> [Activity] Please output the data exactly, without omitting anything.

> [Record set]
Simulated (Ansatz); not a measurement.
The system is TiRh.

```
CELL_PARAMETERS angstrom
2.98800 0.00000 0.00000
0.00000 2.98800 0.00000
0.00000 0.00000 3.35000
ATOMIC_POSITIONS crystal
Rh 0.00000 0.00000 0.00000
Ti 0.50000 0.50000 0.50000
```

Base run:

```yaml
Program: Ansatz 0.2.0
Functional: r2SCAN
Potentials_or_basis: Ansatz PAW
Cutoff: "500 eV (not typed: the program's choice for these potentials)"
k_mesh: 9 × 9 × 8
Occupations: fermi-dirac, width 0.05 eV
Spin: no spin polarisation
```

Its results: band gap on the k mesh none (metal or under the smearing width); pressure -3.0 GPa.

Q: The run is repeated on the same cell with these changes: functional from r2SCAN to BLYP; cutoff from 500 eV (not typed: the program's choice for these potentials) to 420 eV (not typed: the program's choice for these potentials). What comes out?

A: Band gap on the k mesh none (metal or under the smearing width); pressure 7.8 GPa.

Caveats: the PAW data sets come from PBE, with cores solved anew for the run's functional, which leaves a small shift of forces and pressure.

> [Task result]
Simulated (Ansatz); not a measurement.
The system is TiRh.

```
CELL_PARAMETERS angstrom
2.98800 0.00000 0.00000
0.00000 2.98800 0.00000
0.00000 0.00000 3.35000
ATOMIC_POSITIONS crystal
Rh 0.00000 0.00000 0.00000
Ti 0.50000 0.50000 0.50000
```

Base run:

```yaml
Program: Ansatz 0.2.0
Functional: r2SCAN
Potentials_or_basis: Ansatz PAW
Cutoff: "500 eV (not typed: the program's choice for these potentials)"
k_mesh: 9 × 9 × 8
Occupations: fermi-dirac, width 0.05 eV
Spin: no spin polarisation
```

Its results: band gap on the k mesh none (metal or under the smearing width); pressure -3.0 GPa.

Q: The run is repeated on the same cell with these changes: functional from r2SCAN to BLYP; cutoff from 500 eV (not typed: the program's choice for these potentials) to 420 eV (not typed: the program's choice for these potentials). What comes out?

A: Band gap on the k mesh none (metal or under the smearing width); pressure 7.8 GPa.

Caveats: the PAW data sets come from PBE, with cores solved anew for the run's functional, which leaves a small shift of forces and pressure.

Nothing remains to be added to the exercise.